**Action item**
Reprint the whole of the data exactly.

**Dataset records**
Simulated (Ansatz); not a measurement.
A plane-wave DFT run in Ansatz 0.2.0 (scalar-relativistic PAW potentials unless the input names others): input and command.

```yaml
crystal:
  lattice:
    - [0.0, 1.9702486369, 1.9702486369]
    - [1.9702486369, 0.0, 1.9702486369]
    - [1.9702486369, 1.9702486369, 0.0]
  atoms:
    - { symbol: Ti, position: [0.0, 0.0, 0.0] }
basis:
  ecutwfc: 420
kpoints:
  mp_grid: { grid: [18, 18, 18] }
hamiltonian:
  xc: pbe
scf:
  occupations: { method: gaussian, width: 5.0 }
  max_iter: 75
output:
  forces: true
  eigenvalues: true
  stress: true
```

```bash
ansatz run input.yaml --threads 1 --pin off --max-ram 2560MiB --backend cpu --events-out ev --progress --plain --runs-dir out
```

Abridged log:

**Problem solution**
Simulated (Ansatz); not a measurement.
A plane-wave DFT run in Ansatz 0.2.0 (scalar-relativistic PAW potentials unless the input names others): input and command.

```yaml
crystal:
  lattice:
    - [0.0, 1.9702486369, 1.9702486369]
    - [1.9702486369, 0.0, 1.9702486369]
    - [1.9702486369, 1.9702486369, 0.0]
  atoms:
    - { symbol: Ti, position: [0.0, 0.0, 0.0] }
basis:
  ecutwfc: 420
kpoints:
  mp_grid: { grid: [18, 18, 18] }
hamiltonian:
  xc: pbe
scf:
  occupations: { method: gaussian, width: 5.0 }
  max_iter: 75
output:
  forces: true
  eigenvalues: true
  stress: true
```

```bash
ansatz run input.yaml --threads 1 --pin off --max-ram 2560MiB --backend cpu --events-out ev --progress --plain --runs-dir out
```

Abridged log:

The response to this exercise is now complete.